# [ASSIGNED TASK]
In the entries that follow, the lines from the one with "Calculated with Ansatz" through the one with "### 1. The structure" are the ones to write out, exactly and with both ends included. Nothing else should appear.

# [INFORMATION PROVIDED]
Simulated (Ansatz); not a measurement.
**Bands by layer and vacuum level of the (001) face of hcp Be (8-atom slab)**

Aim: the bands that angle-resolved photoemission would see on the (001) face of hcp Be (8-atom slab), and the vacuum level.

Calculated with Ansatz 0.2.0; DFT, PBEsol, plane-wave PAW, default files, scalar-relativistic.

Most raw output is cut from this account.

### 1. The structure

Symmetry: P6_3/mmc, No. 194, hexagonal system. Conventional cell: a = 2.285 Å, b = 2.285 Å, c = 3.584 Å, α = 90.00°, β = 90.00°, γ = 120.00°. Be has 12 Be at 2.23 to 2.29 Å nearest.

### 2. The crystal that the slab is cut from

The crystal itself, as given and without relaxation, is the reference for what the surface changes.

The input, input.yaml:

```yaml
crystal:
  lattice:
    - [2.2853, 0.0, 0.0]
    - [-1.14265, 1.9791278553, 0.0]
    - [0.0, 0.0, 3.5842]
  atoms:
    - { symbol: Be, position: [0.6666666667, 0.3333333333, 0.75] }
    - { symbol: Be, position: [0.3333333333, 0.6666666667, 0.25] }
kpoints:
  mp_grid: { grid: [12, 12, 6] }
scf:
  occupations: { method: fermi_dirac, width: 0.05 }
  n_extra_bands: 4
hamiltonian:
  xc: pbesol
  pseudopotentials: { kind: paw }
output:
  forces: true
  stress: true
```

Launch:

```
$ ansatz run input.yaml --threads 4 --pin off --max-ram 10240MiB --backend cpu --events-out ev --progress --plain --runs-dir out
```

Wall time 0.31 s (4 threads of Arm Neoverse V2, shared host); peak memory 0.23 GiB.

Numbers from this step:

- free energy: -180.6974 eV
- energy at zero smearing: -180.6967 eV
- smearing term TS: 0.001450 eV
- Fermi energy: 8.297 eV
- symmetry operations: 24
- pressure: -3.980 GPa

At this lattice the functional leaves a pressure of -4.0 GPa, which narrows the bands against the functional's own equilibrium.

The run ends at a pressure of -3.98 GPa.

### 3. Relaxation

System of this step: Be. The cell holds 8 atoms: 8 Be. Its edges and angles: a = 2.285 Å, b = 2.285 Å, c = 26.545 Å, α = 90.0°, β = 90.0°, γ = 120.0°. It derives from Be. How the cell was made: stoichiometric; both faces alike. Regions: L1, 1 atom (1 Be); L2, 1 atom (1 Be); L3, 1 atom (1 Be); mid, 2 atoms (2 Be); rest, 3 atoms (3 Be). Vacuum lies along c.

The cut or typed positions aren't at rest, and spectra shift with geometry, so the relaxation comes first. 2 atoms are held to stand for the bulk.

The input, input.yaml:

# [YOUR SOLUTION]
Calculated with Ansatz 0.2.0; DFT, PBEsol, plane-wave PAW, default files, scalar-relativistic.

Most raw output is cut from this account.

### 1. The structure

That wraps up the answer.